RECORDED DATA:
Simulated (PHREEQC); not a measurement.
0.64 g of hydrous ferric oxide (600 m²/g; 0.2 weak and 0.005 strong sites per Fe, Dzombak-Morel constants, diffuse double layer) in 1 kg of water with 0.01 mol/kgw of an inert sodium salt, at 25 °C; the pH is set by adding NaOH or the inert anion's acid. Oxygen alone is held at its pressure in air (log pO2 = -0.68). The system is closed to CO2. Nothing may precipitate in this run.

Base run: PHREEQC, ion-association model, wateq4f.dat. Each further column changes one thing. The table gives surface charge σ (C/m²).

BRIEF: Starting at the first line and ending at the last, restate the material word for word.

RESPONSE BOX:
Simulated (PHREEQC); not a measurement.
0.64 g of hydrous ferric oxide (600 m²/g; 0.2 weak and 0.005 strong sites per Fe, Dzombak-Morel constants, diffuse double layer) in 1 kg of water with 0.01 mol/kgw of an inert sodium salt, at 25 °C; the pH is set by adding NaOH or the inert anion's acid. Oxygen alone is held at its pressure in air (log pO2 = -0.68). The system is closed to CO2. Nothing may precipitate in this run.

Base run: PHREEQC, ion-association model, wateq4f.dat. Each further column changes one thing. The table gives surface charge σ (C/m²).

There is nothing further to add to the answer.